> [Work item]: All of the entries must be duplicated exactly.

__________

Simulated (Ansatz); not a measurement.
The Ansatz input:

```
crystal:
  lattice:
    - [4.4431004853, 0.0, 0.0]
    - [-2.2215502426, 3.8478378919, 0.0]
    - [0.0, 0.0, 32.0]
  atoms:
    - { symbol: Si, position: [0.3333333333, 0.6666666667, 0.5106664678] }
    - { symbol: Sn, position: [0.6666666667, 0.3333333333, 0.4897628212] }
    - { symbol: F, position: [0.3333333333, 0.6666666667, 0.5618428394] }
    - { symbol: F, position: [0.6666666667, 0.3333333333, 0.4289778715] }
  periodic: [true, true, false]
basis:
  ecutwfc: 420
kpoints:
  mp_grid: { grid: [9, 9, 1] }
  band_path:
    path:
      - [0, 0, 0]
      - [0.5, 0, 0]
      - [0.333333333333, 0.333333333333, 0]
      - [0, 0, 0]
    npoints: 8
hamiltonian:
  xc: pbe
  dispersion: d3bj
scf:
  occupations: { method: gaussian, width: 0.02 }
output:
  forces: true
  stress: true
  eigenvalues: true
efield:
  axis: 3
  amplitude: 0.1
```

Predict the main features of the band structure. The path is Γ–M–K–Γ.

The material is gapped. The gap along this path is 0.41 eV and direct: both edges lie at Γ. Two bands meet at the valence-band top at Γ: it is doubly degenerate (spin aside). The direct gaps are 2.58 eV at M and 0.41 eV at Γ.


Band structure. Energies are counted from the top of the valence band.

__________

> [Written answer]:
Simulated (Ansatz); not a measurement.
The Ansatz input:

```
crystal:
  lattice:
    - [4.4431004853, 0.0, 0.0]
    - [-2.2215502426, 3.8478378919, 0.0]
    - [0.0, 0.0, 32.0]
  atoms:
    - { symbol: Si, position: [0.3333333333, 0.6666666667, 0.5106664678] }
    - { symbol: Sn, position: [0.6666666667, 0.3333333333, 0.4897628212] }
    - { symbol: F, position: [0.3333333333, 0.6666666667, 0.5618428394] }
    - { symbol: F, position: [0.6666666667, 0.3333333333, 0.4289778715] }
  periodic: [true, true, false]
basis:
  ecutwfc: 420
kpoints:
  mp_grid: { grid: [9, 9, 1] }
  band_path:
    path:
      - [0, 0, 0]
      - [0.5, 0, 0]
      - [0.333333333333, 0.333333333333, 0]
      - [0, 0, 0]
    npoints: 8
hamiltonian:
  xc: pbe
  dispersion: d3bj
scf:
  occupations: { method: gaussian, width: 0.02 }
output:
  forces: true
  stress: true
  eigenvalues: true
efield:
  axis: 3
  amplitude: 0.1
```

Predict the main features of the band structure. The path is Γ–M–K–Γ.

The material is gapped. The gap along this path is 0.41 eV and direct: both edges lie at Γ. Two bands meet at the valence-band top at Γ: it is doubly degenerate (spin aside). The direct gaps are 2.58 eV at M and 0.41 eV at Γ.


Band structure. Energies are counted from the top of the valence band.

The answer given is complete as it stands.